▶ _Data under study_:
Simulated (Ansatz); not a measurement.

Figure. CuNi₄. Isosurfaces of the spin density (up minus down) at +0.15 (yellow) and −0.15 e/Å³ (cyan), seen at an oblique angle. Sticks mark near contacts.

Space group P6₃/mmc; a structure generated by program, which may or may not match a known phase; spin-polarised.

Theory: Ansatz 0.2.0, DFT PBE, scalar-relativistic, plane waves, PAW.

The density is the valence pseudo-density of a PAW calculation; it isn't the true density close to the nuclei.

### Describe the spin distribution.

▶ _Work instruction_: Starting at the first entry and ending at the last, reproduce each one exactly.

▶ _Answer box_:
Simulated (Ansatz); not a measurement.

Figure. CuNi₄. Isosurfaces of the spin density (up minus down) at +0.15 (yellow) and −0.15 e/Å³ (cyan), seen at an oblique angle. Sticks mark near contacts.

Space group P6₃/mmc; a structure generated by program, which may or may not match a known phase; spin-polarised.

Theory: Ansatz 0.2.0, DFT PBE, scalar-relativistic, plane waves, PAW.

The density is the valence pseudo-density of a PAW calculation; it isn't the true density close to the nuclei.

### Describe the spin distribution.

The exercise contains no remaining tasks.